Exercise:
Lines from the top of the entries through the line that has "Question: Do the" must be duplicated exactly, and no others.

Top of Data extracts
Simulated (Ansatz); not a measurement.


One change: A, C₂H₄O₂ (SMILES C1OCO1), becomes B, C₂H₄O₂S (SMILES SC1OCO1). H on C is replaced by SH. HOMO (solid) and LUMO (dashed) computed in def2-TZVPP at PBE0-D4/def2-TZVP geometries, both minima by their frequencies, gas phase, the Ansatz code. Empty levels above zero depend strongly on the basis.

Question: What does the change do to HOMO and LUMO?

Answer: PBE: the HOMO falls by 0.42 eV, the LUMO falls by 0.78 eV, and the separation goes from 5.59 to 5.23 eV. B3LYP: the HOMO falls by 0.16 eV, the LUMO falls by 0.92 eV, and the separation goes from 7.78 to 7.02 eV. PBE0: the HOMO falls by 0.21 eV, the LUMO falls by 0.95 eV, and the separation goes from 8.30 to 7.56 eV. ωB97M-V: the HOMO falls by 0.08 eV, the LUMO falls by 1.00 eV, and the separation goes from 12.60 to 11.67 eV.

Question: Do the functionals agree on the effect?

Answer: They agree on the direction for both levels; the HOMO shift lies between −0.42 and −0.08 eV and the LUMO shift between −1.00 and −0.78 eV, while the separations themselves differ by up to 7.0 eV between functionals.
Bottom of Data extracts

Response box:
Simulated (Ansatz); not a measurement.


One change: A, C₂H₄O₂ (SMILES C1OCO1), becomes B, C₂H₄O₂S (SMILES SC1OCO1). H on C is replaced by SH. HOMO (solid) and LUMO (dashed) computed in def2-TZVPP at PBE0-D4/def2-TZVP geometries, both minima by their frequencies, gas phase, the Ansatz code. Empty levels above zero depend strongly on the basis.

Question: What does the change do to HOMO and LUMO?

Answer: PBE: the HOMO falls by 0.42 eV, the LUMO falls by 0.78 eV, and the separation goes from 5.59 to 5.23 eV. B3LYP: the HOMO falls by 0.16 eV, the LUMO falls by 0.92 eV, and the separation goes from 7.78 to 7.02 eV. PBE0: the HOMO falls by 0.21 eV, the LUMO falls by 0.95 eV, and the separation goes from 8.30 to 7.56 eV. ωB97M-V: the HOMO falls by 0.08 eV, the LUMO falls by 1.00 eV, and the separation goes from 12.60 to 11.67 eV.

Question: Do the functionals agree on the effect?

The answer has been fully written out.